● **Activity**
The entries below should be transcribed in their entirety, exactly as written.

─── Supplied material ───

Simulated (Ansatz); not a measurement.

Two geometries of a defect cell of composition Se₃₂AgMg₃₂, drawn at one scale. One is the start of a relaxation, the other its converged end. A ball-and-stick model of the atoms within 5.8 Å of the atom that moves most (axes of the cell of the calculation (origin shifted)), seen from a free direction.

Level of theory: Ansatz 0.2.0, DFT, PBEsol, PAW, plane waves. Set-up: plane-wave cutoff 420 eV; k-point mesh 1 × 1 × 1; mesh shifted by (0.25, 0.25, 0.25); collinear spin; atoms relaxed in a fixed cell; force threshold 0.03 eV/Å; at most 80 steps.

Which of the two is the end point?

───

● **Task output**
Simulated (Ansatz); not a measurement.

Two geometries of a defect cell of composition Se₃₂AgMg₃₂, drawn at one scale. One is the start of a relaxation, the other its converged end. A ball-and-stick model of the atoms within 5.8 Å of the atom that moves most (axes of the cell of the calculation (origin shifted)), seen from a free direction.

Level of theory: Ansatz 0.2.0, DFT, PBEsol, PAW, plane waves. Set-up: plane-wave cutoff 420 eV; k-point mesh 1 × 1 × 1; mesh shifted by (0.25, 0.25, 0.25); collinear spin; atoms relaxed in a fixed cell; force threshold 0.03 eV/Å; at most 80 steps.

Which of the two is the end point?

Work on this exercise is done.